┏━━
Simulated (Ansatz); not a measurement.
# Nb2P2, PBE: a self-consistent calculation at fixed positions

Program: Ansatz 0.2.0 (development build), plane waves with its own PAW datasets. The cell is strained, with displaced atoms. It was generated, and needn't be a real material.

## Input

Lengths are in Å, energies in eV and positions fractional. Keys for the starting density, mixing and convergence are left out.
┗━━

**Task item**
Give back every line from the beginning of the records through the line holding "# Nb2P2, PBE: a", exactly as it reads, and leave out the rest.

**Task result**
Simulated (Ansatz); not a measurement.
# Nb2P2, PBE: a self-consistent calculation at fixed positions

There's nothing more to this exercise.